→ Provided information
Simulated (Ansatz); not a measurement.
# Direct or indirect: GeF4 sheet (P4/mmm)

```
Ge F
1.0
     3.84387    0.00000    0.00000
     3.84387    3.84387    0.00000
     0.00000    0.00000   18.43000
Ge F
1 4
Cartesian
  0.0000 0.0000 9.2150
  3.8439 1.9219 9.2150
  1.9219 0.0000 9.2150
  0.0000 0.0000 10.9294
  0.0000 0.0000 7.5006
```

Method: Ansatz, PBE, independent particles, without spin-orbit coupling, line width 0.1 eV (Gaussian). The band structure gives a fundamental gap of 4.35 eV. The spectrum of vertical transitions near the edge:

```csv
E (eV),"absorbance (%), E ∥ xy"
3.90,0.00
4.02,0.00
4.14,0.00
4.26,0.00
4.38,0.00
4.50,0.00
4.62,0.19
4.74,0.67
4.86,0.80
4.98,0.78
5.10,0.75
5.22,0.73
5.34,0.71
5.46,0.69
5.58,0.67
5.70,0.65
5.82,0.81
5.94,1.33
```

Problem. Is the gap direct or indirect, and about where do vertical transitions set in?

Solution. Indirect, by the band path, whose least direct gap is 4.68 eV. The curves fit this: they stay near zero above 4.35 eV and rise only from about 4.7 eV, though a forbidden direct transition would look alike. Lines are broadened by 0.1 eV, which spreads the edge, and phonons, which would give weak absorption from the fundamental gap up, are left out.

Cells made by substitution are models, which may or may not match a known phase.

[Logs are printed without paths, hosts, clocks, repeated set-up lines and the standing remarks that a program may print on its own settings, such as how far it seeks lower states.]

→ Action item
Leave out every line after the one with "Solution. Indirect, by". Reproduce the material above exactly from its first line through that line.

→ Answer space
Simulated (Ansatz); not a measurement.
# Direct or indirect: GeF4 sheet (P4/mmm)

```
Ge F
1.0
     3.84387    0.00000    0.00000
     3.84387    3.84387    0.00000
     0.00000    0.00000   18.43000
Ge F
1 4
Cartesian
  0.0000 0.0000 9.2150
  3.8439 1.9219 9.2150
  1.9219 0.0000 9.2150
  0.0000 0.0000 10.9294
  0.0000 0.0000 7.5006
```

Method: Ansatz, PBE, independent particles, without spin-orbit coupling, line width 0.1 eV (Gaussian). The band structure gives a fundamental gap of 4.35 eV. The spectrum of vertical transitions near the edge:

```csv
E (eV),"absorbance (%), E ∥ xy"
3.90,0.00
4.02,0.00
4.14,0.00
4.26,0.00
4.38,0.00
4.50,0.00
4.62,0.19
4.74,0.67
4.86,0.80
4.98,0.78
5.10,0.75
5.22,0.73
5.34,0.71
5.46,0.69
5.58,0.67
5.70,0.65
5.82,0.81
5.94,1.33
```

Problem. Is the gap direct or indirect, and about where do vertical transitions set in?

Solution. Indirect, by the band path, whose least direct gap is 4.68 eV. The curves fit this: they stay near zero above 4.35 eV and rise only from about 4.7 eV, though a forbidden direct transition would look alike. Lines are broadened by 0.1 eV, which spreads the edge, and phonons, which would give weak absorption from the fundamental gap up, are left out.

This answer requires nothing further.